=== DATA SUPPLIED ===

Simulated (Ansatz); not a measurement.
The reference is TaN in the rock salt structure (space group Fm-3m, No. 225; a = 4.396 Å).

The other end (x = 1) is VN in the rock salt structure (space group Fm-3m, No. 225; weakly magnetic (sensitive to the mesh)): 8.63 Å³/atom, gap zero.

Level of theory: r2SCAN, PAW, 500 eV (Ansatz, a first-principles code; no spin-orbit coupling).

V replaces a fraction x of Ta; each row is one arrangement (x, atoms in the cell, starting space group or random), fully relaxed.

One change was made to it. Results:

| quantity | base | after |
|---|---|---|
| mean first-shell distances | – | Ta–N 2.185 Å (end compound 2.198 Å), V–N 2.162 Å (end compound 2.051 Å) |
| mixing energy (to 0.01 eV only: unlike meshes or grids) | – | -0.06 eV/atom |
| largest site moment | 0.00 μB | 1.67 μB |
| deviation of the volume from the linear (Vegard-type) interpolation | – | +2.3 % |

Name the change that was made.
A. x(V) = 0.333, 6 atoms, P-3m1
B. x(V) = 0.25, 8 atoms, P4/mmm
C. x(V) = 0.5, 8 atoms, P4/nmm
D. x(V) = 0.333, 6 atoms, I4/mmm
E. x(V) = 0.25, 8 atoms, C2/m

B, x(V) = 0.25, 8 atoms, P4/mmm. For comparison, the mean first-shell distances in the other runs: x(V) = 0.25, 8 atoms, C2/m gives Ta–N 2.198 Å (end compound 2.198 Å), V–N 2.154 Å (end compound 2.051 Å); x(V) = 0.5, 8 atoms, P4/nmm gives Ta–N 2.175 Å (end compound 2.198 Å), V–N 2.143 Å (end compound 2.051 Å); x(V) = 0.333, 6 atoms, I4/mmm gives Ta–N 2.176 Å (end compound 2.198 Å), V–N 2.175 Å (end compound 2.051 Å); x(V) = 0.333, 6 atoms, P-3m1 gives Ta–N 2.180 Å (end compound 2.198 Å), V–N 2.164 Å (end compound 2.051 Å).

===

**ASSIGNMENT**:
Look above and repeat, character for character, the lines from the first one to the line with "The other end", counting both.

**EXERCISE RESULT**:
Simulated (Ansatz); not a measurement.
The reference is TaN in the rock salt structure (space group Fm-3m, No. 225; a = 4.396 Å).

The other end (x = 1) is VN in the rock salt structure (space group Fm-3m, No. 225; weakly magnetic (sensitive to the mesh)): 8.63 Å³/atom, gap zero.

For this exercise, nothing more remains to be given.